### EXCERPTED RECORDS
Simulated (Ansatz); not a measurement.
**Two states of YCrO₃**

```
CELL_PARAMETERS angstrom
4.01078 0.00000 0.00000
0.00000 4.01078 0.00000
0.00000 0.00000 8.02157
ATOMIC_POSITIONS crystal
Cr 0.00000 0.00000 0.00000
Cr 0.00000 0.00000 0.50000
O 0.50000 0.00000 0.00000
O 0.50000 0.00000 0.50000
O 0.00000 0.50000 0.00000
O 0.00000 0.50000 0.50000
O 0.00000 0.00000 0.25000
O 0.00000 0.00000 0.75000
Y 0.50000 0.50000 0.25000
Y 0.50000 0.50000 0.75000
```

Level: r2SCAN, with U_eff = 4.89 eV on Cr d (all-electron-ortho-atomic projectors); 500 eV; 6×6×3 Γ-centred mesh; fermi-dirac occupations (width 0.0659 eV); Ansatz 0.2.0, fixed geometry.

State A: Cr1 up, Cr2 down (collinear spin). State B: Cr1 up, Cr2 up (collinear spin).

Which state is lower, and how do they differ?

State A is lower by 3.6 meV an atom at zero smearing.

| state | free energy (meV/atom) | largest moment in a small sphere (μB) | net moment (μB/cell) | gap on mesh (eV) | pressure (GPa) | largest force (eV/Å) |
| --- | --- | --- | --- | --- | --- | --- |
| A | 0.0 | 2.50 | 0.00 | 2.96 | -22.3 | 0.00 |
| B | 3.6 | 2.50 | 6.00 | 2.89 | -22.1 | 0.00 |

### ASSIGNED TASK
Start with the line above that contains "force (eV/Å) |" and end with the line that contains "-22.3 | 0.00 |". Write out those lines exactly, and only those.

### EXERCISE OUTPUT
| state | free energy (meV/atom) | largest moment in a small sphere (μB) | net moment (μB/cell) | gap on mesh (eV) | pressure (GPa) | largest force (eV/Å) |
| --- | --- | --- | --- | --- | --- | --- |
| A | 0.0 | 2.50 | 0.00 | 2.96 | -22.3 | 0.00 |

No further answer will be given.